Assignment: Starting at the line below holding "B. The torsion" and stopping at the line holding "H9 | 0.16 |", print every line exactly, both ends included, and leave the rest out.

Supplied entries:
*** Block opens ***

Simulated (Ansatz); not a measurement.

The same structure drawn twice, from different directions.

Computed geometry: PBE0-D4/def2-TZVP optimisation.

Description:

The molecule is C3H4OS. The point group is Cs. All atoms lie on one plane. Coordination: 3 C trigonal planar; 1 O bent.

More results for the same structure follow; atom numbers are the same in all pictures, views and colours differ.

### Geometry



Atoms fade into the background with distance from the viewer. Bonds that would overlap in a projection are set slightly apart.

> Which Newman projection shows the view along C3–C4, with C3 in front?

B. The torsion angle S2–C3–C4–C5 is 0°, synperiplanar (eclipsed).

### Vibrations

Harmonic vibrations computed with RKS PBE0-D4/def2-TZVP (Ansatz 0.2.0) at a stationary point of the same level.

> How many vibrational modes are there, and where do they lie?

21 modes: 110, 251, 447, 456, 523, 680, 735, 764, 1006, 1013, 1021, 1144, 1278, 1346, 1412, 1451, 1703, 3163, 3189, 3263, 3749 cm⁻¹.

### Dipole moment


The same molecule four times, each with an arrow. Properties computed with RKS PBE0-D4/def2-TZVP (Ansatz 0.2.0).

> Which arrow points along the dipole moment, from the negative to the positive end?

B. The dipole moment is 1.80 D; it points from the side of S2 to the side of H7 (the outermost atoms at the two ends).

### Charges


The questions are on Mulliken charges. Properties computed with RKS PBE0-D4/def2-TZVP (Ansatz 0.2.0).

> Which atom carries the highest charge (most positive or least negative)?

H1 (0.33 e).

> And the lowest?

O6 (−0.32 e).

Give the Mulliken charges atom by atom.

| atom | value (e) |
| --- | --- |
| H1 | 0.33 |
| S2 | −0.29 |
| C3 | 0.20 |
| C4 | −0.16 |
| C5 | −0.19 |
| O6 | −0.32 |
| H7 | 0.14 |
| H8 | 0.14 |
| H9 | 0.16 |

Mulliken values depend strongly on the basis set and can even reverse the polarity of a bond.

*** Block closes ***

Reply:
B. The torsion angle S2–C3–C4–C5 is 0°, synperiplanar (eclipsed).

### Vibrations

Harmonic vibrations computed with RKS PBE0-D4/def2-TZVP (Ansatz 0.2.0) at a stationary point of the same level.

> How many vibrational modes are there, and where do they lie?

21 modes: 110, 251, 447, 456, 523, 680, 735, 764, 1006, 1013, 1021, 1144, 1278, 1346, 1412, 1451, 1703, 3163, 3189, 3263, 3749 cm⁻¹.

### Dipole moment


The same molecule four times, each with an arrow. Properties computed with RKS PBE0-D4/def2-TZVP (Ansatz 0.2.0).

> Which arrow points along the dipole moment, from the negative to the positive end?

B. The dipole moment is 1.80 D; it points from the side of S2 to the side of H7 (the outermost atoms at the two ends).

### Charges


The questions are on Mulliken charges. Properties computed with RKS PBE0-D4/def2-TZVP (Ansatz 0.2.0).

> Which atom carries the highest charge (most positive or least negative)?

H1 (0.33 e).

> And the lowest?

O6 (−0.32 e).

Give the Mulliken charges atom by atom.

| atom | value (e) |
| --- | --- |
| H1 | 0.33 |
| S2 | −0.29 |
| C3 | 0.20 |
| C4 | −0.16 |
| C5 | −0.19 |
| O6 | −0.32 |
| H7 | 0.14 |
| H8 | 0.14 |
| H9 | 0.16 |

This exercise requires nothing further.